(Work item): From the first line to the last, output the material exactly.

(Information supplied):
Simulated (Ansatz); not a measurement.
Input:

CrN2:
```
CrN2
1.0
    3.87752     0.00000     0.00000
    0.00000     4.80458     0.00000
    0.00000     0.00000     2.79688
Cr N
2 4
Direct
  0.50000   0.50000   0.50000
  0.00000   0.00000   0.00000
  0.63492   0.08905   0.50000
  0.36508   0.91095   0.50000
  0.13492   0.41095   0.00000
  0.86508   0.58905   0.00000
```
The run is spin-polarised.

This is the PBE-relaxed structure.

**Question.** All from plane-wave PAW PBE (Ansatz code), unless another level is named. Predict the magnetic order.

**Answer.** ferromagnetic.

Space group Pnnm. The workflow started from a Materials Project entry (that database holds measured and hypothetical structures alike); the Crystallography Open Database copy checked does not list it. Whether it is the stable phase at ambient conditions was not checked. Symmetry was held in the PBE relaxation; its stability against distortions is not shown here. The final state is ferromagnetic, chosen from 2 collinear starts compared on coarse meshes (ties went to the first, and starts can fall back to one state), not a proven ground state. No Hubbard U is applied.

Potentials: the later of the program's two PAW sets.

(Task answer):
Simulated (Ansatz); not a measurement.
Input:

CrN2:
```
CrN2
1.0
    3.87752     0.00000     0.00000
    0.00000     4.80458     0.00000
    0.00000     0.00000     2.79688
Cr N
2 4
Direct
  0.50000   0.50000   0.50000
  0.00000   0.00000   0.00000
  0.63492   0.08905   0.50000
  0.36508   0.91095   0.50000
  0.13492   0.41095   0.00000
  0.86508   0.58905   0.00000
```
The run is spin-polarised.

This is the PBE-relaxed structure.

**Question.** All from plane-wave PAW PBE (Ansatz code), unless another level is named. Predict the magnetic order.

**Answer.** ferromagnetic.

Space group Pnnm. The workflow started from a Materials Project entry (that database holds measured and hypothetical structures alike); the Crystallography Open Database copy checked does not list it. Whether it is the stable phase at ambient conditions was not checked. Symmetry was held in the PBE relaxation; its stability against distortions is not shown here. The final state is ferromagnetic, chosen from 2 collinear starts compared on coarse meshes (ties went to the first, and starts can fall back to one state), not a proven ground state. No Hubbard U is applied.

Potentials: the later of the program's two PAW sets.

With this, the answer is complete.